→ Task item: In full and without alteration, reproduce every record.

→ Extracted information:
___
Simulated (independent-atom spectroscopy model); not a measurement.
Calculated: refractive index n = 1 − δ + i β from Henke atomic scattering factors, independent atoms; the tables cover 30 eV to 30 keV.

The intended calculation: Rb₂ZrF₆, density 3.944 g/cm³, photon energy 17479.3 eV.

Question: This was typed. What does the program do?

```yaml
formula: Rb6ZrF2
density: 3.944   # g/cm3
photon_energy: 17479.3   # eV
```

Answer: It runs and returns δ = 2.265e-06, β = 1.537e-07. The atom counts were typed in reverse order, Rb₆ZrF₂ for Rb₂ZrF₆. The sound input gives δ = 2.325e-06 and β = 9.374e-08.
___

→ Exercise result:
Simulated (independent-atom spectroscopy model); not a measurement.
Calculated: refractive index n = 1 − δ + i β from Henke atomic scattering factors, independent atoms; the tables cover 30 eV to 30 keV.

The intended calculation: Rb₂ZrF₆, density 3.944 g/cm³, photon energy 17479.3 eV.

Question: This was typed. What does the program do?

```yaml
formula: Rb6ZrF2
density: 3.944   # g/cm3
photon_energy: 17479.3   # eV
```

Answer: It runs and returns δ = 2.265e-06, β = 1.537e-07. The atom counts were typed in reverse order, Rb₆ZrF₂ for Rb₂ZrF₆. The sound input gives δ = 2.325e-06 and β = 9.374e-08.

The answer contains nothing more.